The answer should be every line below, retyped exactly.

____________________
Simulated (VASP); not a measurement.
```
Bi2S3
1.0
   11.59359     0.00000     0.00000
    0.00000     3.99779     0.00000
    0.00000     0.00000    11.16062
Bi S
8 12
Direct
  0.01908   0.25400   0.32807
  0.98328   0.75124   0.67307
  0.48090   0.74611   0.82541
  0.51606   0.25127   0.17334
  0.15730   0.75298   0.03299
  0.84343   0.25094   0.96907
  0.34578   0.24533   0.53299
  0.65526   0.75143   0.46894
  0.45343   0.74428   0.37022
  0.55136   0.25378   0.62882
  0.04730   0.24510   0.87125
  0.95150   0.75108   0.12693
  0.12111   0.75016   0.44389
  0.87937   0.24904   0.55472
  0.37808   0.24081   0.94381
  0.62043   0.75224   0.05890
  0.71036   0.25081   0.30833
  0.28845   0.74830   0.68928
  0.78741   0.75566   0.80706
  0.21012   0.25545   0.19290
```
____________________

* [RESULT]
Simulated (VASP); not a measurement.
```
Bi2S3
1.0
   11.59359     0.00000     0.00000
    0.00000     3.99779     0.00000
    0.00000     0.00000    11.16062
Bi S
8 12
Direct
  0.01908   0.25400   0.32807
  0.98328   0.75124   0.67307
  0.48090   0.74611   0.82541
  0.51606   0.25127   0.17334
  0.15730   0.75298   0.03299
  0.84343   0.25094   0.96907
  0.34578   0.24533   0.53299
  0.65526   0.75143   0.46894
  0.45343   0.74428   0.37022
  0.55136   0.25378   0.62882
  0.04730   0.24510   0.87125
  0.95150   0.75108   0.12693
  0.12111   0.75016   0.44389
  0.87937   0.24904   0.55472
  0.37808   0.24081   0.94381
  0.62043   0.75224   0.05890
  0.71036   0.25081   0.30833
  0.28845   0.74830   0.68928
  0.78741   0.75566   0.80706
  0.21012   0.25545   0.19290
```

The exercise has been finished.